_Requirement_
Print the entire listing. Each line must match the original exactly.

_Entries supplied_
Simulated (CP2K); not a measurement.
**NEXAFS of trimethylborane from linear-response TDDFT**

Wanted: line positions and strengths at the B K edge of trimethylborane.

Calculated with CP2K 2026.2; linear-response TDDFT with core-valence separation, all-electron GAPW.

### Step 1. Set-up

_Exercise result_
Simulated (CP2K); not a measurement.
**NEXAFS of trimethylborane from linear-response TDDFT**

Wanted: line positions and strengths at the B K edge of trimethylborane.

Calculated with CP2K 2026.2; linear-response TDDFT with core-valence separation, all-electron GAPW.

### Step 1. Set-up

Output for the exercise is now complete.